▶ [RECORDED INFORMATION]
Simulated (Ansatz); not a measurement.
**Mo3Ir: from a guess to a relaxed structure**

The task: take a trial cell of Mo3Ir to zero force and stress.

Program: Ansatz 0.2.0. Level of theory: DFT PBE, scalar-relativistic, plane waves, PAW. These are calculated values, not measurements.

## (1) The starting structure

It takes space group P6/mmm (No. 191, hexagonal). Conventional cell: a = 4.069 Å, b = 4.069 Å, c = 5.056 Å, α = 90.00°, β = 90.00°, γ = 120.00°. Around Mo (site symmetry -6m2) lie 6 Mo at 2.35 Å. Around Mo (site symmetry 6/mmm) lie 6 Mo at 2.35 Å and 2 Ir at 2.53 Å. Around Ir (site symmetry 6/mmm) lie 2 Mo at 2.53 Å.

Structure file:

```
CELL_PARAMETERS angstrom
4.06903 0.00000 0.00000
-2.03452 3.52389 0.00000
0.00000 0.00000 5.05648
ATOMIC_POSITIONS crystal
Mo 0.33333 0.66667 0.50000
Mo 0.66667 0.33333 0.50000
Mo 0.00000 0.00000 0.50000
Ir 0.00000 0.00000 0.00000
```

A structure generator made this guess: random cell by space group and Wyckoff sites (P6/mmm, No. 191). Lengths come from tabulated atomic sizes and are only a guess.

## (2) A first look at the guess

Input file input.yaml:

▶ [ACTION ITEM] Above are the entries. Output exactly the lines beginning with the line that has "a relaxed structure**" and ending with the line that has "## (1) The starting structure".

▶ [EXERCISE OUTPUT]
**Mo3Ir: from a guess to a relaxed structure**

The task: take a trial cell of Mo3Ir to zero force and stress.

Program: Ansatz 0.2.0. Level of theory: DFT PBE, scalar-relativistic, plane waves, PAW. These are calculated values, not measurements.

## (1) The starting structure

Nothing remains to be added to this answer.